ACTIVITY:
Word for word, restate the lines from the start of the data below through the line containing "- Spin: not polarised".

PROVIDED DATA:
'''

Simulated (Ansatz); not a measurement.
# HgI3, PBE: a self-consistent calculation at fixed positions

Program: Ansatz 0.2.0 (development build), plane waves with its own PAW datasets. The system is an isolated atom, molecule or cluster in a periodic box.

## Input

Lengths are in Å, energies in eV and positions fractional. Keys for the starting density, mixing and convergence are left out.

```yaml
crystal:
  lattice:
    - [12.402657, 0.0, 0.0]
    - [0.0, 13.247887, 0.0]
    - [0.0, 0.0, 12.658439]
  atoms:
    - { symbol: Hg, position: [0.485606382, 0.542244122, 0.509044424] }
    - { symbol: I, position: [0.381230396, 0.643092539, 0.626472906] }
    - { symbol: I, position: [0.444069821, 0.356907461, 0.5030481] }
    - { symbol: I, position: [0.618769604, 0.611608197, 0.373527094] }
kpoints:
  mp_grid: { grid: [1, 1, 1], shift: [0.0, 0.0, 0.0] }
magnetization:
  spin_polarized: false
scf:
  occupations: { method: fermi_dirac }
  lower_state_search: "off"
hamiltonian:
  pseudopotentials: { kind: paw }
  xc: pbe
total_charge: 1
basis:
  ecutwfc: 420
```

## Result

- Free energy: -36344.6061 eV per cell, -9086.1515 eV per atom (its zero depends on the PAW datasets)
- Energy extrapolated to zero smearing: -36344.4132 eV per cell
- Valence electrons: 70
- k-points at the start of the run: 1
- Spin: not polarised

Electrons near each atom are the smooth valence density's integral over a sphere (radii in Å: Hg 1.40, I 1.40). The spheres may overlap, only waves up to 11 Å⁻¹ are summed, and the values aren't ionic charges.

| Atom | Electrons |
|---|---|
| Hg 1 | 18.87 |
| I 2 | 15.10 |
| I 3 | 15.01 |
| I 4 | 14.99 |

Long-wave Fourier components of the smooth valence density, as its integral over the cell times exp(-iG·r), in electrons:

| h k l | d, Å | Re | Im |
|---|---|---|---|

'''

EXERCISE RESULT:
Simulated (Ansatz); not a measurement.
# HgI3, PBE: a self-consistent calculation at fixed positions

Program: Ansatz 0.2.0 (development build), plane waves with its own PAW datasets. The system is an isolated atom, molecule or cluster in a periodic box.

## Input

Lengths are in Å, energies in eV and positions fractional. Keys for the starting density, mixing and convergence are left out.

```yaml
crystal:
  lattice:
    - [12.402657, 0.0, 0.0]
    - [0.0, 13.247887, 0.0]
    - [0.0, 0.0, 12.658439]
  atoms:
    - { symbol: Hg, position: [0.485606382, 0.542244122, 0.509044424] }
    - { symbol: I, position: [0.381230396, 0.643092539, 0.626472906] }
    - { symbol: I, position: [0.444069821, 0.356907461, 0.5030481] }
    - { symbol: I, position: [0.618769604, 0.611608197, 0.373527094] }
kpoints:
  mp_grid: { grid: [1, 1, 1], shift: [0.0, 0.0, 0.0] }
magnetization:
  spin_polarized: false
scf:
  occupations: { method: fermi_dirac }
  lower_state_search: "off"
hamiltonian:
  pseudopotentials: { kind: paw }
  xc: pbe
total_charge: 1
basis:
  ecutwfc: 420
```

## Result

- Free energy: -36344.6061 eV per cell, -9086.1515 eV per atom (its zero depends on the PAW datasets)
- Energy extrapolated to zero smearing: -36344.4132 eV per cell
- Valence electrons: 70
- k-points at the start of the run: 1
- Spin: not polarised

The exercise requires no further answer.